+===+

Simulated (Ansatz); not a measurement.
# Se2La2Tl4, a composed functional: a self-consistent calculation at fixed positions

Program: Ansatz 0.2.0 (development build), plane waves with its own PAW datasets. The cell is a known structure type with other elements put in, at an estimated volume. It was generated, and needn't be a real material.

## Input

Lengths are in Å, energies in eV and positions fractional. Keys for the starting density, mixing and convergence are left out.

+===+

WORK INSTRUCTION
Every line above is to be transcribed exactly, with nothing dropped.

TASK RESULT
Simulated (Ansatz); not a measurement.
# Se2La2Tl4, a composed functional: a self-consistent calculation at fixed positions

Program: Ansatz 0.2.0 (development build), plane waves with its own PAW datasets. The cell is a known structure type with other elements put in, at an estimated volume. It was generated, and needn't be a real material.

## Input

Lengths are in Å, energies in eV and positions fractional. Keys for the starting density, mixing and convergence are left out.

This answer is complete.